>>>>>
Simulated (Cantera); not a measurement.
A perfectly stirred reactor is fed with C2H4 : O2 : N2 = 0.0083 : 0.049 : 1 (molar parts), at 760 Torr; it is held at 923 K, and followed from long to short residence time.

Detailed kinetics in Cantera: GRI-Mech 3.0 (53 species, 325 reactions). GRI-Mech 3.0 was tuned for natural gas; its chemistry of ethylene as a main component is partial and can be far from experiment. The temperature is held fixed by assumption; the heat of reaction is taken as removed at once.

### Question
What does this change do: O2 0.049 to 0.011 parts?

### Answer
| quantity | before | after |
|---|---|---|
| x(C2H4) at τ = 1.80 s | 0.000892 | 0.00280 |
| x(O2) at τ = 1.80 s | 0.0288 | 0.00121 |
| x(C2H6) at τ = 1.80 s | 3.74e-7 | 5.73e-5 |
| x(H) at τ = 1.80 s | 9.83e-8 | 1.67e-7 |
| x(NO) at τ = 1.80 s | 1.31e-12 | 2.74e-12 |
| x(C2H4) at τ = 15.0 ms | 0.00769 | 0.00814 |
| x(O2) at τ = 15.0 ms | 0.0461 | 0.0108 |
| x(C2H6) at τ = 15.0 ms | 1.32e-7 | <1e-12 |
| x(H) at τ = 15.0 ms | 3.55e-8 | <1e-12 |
<<<<<

**REQUIREMENT:** Reproduce all of the records exactly.

**TASK OUTPUT:**
Simulated (Cantera); not a measurement.
A perfectly stirred reactor is fed with C2H4 : O2 : N2 = 0.0083 : 0.049 : 1 (molar parts), at 760 Torr; it is held at 923 K, and followed from long to short residence time.

Detailed kinetics in Cantera: GRI-Mech 3.0 (53 species, 325 reactions). GRI-Mech 3.0 was tuned for natural gas; its chemistry of ethylene as a main component is partial and can be far from experiment. The temperature is held fixed by assumption; the heat of reaction is taken as removed at once.

### Question
What does this change do: O2 0.049 to 0.011 parts?

### Answer
| quantity | before | after |
|---|---|---|
| x(C2H4) at τ = 1.80 s | 0.000892 | 0.00280 |
| x(O2) at τ = 1.80 s | 0.0288 | 0.00121 |
| x(C2H6) at τ = 1.80 s | 3.74e-7 | 5.73e-5 |
| x(H) at τ = 1.80 s | 9.83e-8 | 1.67e-7 |
| x(NO) at τ = 1.80 s | 1.31e-12 | 2.74e-12 |
| x(C2H4) at τ = 15.0 ms | 0.00769 | 0.00814 |
| x(O2) at τ = 15.0 ms | 0.0461 | 0.0108 |
| x(C2H6) at τ = 15.0 ms | 1.32e-7 | <1e-12 |
| x(H) at τ = 15.0 ms | 3.55e-8 | <1e-12 |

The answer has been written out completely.